*Provided information*.
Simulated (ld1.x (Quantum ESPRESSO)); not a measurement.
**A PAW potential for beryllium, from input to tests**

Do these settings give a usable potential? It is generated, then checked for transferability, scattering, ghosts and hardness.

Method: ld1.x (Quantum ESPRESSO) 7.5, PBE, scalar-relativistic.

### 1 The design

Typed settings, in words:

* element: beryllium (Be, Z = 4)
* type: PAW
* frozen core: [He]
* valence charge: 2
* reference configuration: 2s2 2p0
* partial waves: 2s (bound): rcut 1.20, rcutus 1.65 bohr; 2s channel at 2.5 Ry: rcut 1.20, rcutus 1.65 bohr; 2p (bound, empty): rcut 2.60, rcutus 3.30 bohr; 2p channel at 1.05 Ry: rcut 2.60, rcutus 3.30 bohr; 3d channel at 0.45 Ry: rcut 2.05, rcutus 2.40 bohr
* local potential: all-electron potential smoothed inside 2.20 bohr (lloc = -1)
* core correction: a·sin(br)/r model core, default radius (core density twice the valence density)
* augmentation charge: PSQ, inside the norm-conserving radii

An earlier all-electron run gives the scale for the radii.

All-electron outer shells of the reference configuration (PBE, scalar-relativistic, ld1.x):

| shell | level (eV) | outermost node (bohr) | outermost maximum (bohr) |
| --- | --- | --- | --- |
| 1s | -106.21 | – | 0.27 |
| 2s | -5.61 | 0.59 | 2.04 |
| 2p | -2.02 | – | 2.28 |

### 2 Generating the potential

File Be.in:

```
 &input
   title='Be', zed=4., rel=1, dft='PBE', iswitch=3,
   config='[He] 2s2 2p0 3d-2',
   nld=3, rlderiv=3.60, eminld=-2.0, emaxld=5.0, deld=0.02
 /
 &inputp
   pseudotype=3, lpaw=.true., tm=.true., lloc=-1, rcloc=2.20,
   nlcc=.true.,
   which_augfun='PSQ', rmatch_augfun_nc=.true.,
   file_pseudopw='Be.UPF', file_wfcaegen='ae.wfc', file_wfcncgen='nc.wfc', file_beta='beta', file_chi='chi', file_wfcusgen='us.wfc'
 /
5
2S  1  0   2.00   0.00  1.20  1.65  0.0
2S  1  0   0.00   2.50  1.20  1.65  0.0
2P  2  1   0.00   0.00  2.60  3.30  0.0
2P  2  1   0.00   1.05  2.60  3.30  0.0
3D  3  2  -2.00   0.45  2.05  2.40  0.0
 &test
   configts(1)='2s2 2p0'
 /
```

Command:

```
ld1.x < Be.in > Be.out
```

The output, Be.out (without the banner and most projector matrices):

*Work item*.
Take the lines from the start of the records through the line holding "rcutus 2.40 bohr", both included, and please print them exactly, with nothing else.

*Task result*.
Simulated (ld1.x (Quantum ESPRESSO)); not a measurement.
**A PAW potential for beryllium, from input to tests**

Do these settings give a usable potential? It is generated, then checked for transferability, scattering, ghosts and hardness.

Method: ld1.x (Quantum ESPRESSO) 7.5, PBE, scalar-relativistic.

### 1 The design

Typed settings, in words:

* element: beryllium (Be, Z = 4)
* type: PAW
* frozen core: [He]
* valence charge: 2
* reference configuration: 2s2 2p0
* partial waves: 2s (bound): rcut 1.20, rcutus 1.65 bohr; 2s channel at 2.5 Ry: rcut 1.20, rcutus 1.65 bohr; 2p (bound, empty): rcut 2.60, rcutus 3.30 bohr; 2p channel at 1.05 Ry: rcut 2.60, rcutus 3.30 bohr; 3d channel at 0.45 Ry: rcut 2.05, rcutus 2.40 bohr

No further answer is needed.